Required action: Given the listing below, reproduce all of it exactly.

▶

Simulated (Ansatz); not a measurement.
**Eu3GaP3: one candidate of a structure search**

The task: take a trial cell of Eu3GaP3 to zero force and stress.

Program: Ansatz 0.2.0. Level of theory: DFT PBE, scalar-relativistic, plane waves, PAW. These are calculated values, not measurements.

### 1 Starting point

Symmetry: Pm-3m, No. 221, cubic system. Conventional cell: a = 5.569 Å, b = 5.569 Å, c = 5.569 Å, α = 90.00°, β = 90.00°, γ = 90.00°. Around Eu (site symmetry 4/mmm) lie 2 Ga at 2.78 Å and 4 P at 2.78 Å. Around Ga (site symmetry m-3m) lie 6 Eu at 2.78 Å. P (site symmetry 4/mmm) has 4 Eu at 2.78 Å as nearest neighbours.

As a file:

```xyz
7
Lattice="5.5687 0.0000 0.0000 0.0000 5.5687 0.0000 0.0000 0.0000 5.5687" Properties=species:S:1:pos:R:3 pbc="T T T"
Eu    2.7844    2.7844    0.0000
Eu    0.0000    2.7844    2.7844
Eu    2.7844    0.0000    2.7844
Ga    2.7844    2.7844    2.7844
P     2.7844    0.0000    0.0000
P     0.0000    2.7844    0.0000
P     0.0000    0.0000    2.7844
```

◀

Response:
Simulated (Ansatz); not a measurement.
**Eu3GaP3: one candidate of a structure search**

The task: take a trial cell of Eu3GaP3 to zero force and stress.

Program: Ansatz 0.2.0. Level of theory: DFT PBE, scalar-relativistic, plane waves, PAW. These are calculated values, not measurements.

### 1 Starting point

Symmetry: Pm-3m, No. 221, cubic system. Conventional cell: a = 5.569 Å, b = 5.569 Å, c = 5.569 Å, α = 90.00°, β = 90.00°, γ = 90.00°. Around Eu (site symmetry 4/mmm) lie 2 Ga at 2.78 Å and 4 P at 2.78 Å. Around Ga (site symmetry m-3m) lie 6 Eu at 2.78 Å. P (site symmetry 4/mmm) has 4 Eu at 2.78 Å as nearest neighbours.

As a file:

```xyz
7
Lattice="5.5687 0.0000 0.0000 0.0000 5.5687 0.0000 0.0000 0.0000 5.5687" Properties=species:S:1:pos:R:3 pbc="T T T"
Eu    2.7844    2.7844    0.0000
Eu    0.0000    2.7844    2.7844
Eu    2.7844    0.0000    2.7844
Ga    2.7844    2.7844    2.7844
P     2.7844    0.0000    0.0000
P     0.0000    2.7844    0.0000
P     0.0000    0.0000    2.7844
```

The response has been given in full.